ACTION ITEM | Write out the entries below exactly, from the first line to the one with "Supercell of 42", both ends included.

DATA TO EXAMINE |
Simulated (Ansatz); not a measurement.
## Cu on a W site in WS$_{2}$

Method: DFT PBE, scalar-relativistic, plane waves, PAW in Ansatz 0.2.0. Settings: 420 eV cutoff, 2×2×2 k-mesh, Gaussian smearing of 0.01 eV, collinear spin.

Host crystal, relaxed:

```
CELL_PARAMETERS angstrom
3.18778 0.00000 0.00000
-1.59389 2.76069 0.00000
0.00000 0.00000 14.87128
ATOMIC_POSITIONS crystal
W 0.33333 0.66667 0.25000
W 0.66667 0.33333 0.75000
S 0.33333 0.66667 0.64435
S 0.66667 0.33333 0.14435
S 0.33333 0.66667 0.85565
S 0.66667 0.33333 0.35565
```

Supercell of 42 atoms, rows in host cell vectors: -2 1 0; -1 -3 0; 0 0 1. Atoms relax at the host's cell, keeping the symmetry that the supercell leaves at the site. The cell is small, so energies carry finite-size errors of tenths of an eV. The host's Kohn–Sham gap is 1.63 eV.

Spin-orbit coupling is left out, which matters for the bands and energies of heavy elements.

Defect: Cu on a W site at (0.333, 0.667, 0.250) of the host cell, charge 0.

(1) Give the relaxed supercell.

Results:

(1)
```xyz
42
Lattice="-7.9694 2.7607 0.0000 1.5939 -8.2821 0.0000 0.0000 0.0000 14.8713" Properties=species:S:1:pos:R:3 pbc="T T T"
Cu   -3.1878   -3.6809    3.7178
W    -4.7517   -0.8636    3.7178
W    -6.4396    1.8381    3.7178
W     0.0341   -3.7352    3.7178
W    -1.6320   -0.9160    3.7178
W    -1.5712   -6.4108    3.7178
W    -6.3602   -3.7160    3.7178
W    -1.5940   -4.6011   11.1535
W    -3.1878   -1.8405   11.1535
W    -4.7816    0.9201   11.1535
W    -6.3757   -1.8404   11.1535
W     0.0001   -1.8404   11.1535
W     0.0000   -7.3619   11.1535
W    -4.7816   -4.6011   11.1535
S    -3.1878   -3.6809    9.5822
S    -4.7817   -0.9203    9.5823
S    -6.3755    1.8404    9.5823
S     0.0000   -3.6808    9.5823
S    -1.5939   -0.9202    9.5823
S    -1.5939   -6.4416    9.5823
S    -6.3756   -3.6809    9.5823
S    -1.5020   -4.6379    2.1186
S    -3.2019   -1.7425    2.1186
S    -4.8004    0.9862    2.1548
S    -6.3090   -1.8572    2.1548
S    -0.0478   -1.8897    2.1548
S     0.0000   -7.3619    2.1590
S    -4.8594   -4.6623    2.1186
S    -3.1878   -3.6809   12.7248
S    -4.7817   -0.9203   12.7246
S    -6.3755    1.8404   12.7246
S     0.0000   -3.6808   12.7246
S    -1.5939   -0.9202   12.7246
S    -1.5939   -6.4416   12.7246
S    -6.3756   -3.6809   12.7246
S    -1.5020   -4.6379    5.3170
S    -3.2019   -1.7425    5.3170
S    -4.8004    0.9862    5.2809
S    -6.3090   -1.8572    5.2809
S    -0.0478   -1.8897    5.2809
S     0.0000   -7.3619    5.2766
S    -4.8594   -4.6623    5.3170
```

EXERCISE RESULT |
Simulated (Ansatz); not a measurement.
## Cu on a W site in WS$_{2}$

Method: DFT PBE, scalar-relativistic, plane waves, PAW in Ansatz 0.2.0. Settings: 420 eV cutoff, 2×2×2 k-mesh, Gaussian smearing of 0.01 eV, collinear spin.

Host crystal, relaxed:

```
CELL_PARAMETERS angstrom
3.18778 0.00000 0.00000
-1.59389 2.76069 0.00000
0.00000 0.00000 14.87128
ATOMIC_POSITIONS crystal
W 0.33333 0.66667 0.25000
W 0.66667 0.33333 0.75000
S 0.33333 0.66667 0.64435
S 0.66667 0.33333 0.14435
S 0.33333 0.66667 0.85565
S 0.66667 0.33333 0.35565
```

Supercell of 42 atoms, rows in host cell vectors: -2 1 0; -1 -3 0; 0 0 1. Atoms relax at the host's cell, keeping the symmetry that the supercell leaves at the site. The cell is small, so energies carry finite-size errors of tenths of an eV. The host's Kohn–Sham gap is 1.63 eV.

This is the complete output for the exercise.